Make a word-for-word copy of the entries below from their first line through the line with "5 | 16.77 |", and add nothing.

==== Provided records
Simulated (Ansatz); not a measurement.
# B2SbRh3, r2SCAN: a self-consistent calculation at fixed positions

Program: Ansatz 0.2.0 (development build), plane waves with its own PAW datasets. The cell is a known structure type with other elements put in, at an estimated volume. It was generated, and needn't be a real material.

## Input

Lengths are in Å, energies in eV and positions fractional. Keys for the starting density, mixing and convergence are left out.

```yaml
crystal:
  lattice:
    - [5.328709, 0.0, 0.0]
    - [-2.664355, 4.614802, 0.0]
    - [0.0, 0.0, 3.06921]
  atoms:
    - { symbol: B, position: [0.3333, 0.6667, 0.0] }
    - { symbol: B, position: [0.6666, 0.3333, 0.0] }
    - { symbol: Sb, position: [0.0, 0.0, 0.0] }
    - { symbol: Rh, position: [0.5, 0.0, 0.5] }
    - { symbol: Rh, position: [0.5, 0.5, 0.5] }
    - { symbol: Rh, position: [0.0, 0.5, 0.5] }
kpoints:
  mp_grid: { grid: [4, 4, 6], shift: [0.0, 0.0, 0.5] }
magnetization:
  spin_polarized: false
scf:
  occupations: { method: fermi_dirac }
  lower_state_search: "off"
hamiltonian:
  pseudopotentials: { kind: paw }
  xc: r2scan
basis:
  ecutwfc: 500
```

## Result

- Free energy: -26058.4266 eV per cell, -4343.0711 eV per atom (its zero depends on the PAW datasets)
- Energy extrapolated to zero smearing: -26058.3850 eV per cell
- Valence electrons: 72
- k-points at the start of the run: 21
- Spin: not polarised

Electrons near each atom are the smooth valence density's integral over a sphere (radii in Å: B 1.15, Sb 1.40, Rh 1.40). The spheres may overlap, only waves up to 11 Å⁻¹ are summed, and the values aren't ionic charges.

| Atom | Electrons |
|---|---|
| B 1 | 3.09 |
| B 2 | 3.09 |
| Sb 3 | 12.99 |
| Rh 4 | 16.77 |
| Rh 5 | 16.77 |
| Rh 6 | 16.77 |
========

- **Result**:
Simulated (Ansatz); not a measurement.
# B2SbRh3, r2SCAN: a self-consistent calculation at fixed positions

Program: Ansatz 0.2.0 (development build), plane waves with its own PAW datasets. The cell is a known structure type with other elements put in, at an estimated volume. It was generated, and needn't be a real material.

## Input

Lengths are in Å, energies in eV and positions fractional. Keys for the starting density, mixing and convergence are left out.

```yaml
crystal:
  lattice:
    - [5.328709, 0.0, 0.0]
    - [-2.664355, 4.614802, 0.0]
    - [0.0, 0.0, 3.06921]
  atoms:
    - { symbol: B, position: [0.3333, 0.6667, 0.0] }
    - { symbol: B, position: [0.6666, 0.3333, 0.0] }
    - { symbol: Sb, position: [0.0, 0.0, 0.0] }
    - { symbol: Rh, position: [0.5, 0.0, 0.5] }
    - { symbol: Rh, position: [0.5, 0.5, 0.5] }
    - { symbol: Rh, position: [0.0, 0.5, 0.5] }
kpoints:
  mp_grid: { grid: [4, 4, 6], shift: [0.0, 0.0, 0.5] }
magnetization:
  spin_polarized: false
scf:
  occupations: { method: fermi_dirac }
  lower_state_search: "off"
hamiltonian:
  pseudopotentials: { kind: paw }
  xc: r2scan
basis:
  ecutwfc: 500
```

## Result

- Free energy: -26058.4266 eV per cell, -4343.0711 eV per atom (its zero depends on the PAW datasets)
- Energy extrapolated to zero smearing: -26058.3850 eV per cell
- Valence electrons: 72
- k-points at the start of the run: 21
- Spin: not polarised

Electrons near each atom are the smooth valence density's integral over a sphere (radii in Å: B 1.15, Sb 1.40, Rh 1.40). The spheres may overlap, only waves up to 11 Å⁻¹ are summed, and the values aren't ionic charges.

| Atom | Electrons |
|---|---|
| B 1 | 3.09 |
| B 2 | 3.09 |
| Sb 3 | 12.99 |
| Rh 4 | 16.77 |
| Rh 5 | 16.77 |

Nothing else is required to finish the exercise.